• [DATA SUPPLIED]
========================================
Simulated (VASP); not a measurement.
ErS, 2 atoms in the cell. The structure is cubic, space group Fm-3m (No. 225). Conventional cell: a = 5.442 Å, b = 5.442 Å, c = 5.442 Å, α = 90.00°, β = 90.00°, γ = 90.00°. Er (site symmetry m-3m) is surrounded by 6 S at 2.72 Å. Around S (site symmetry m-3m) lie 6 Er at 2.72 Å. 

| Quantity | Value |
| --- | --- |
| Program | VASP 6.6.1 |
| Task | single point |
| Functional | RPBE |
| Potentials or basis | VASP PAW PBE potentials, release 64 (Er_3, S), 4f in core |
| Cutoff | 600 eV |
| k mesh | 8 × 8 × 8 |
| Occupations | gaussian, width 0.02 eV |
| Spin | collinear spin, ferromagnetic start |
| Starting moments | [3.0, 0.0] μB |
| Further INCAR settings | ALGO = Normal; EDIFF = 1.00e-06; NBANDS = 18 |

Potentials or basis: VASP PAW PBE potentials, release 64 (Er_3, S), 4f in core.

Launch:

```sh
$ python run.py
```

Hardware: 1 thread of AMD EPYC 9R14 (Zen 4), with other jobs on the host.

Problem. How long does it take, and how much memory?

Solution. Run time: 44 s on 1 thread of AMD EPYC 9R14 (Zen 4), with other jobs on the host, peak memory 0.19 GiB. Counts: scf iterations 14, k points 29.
========================================

• [EXERCISE]
Copy exactly the stretch of data above from the line with "4f in core |" through the line with "NBANDS = 18 |", and omit all other lines.

• [WORKED SOLUTION]
| Potentials or basis | VASP PAW PBE potentials, release 64 (Er_3, S), 4f in core |
| Cutoff | 600 eV |
| k mesh | 8 × 8 × 8 |
| Occupations | gaussian, width 0.02 eV |
| Spin | collinear spin, ferromagnetic start |
| Starting moments | [3.0, 0.0] μB |
| Further INCAR settings | ALGO = Normal; EDIFF = 1.00e-06; NBANDS = 18 |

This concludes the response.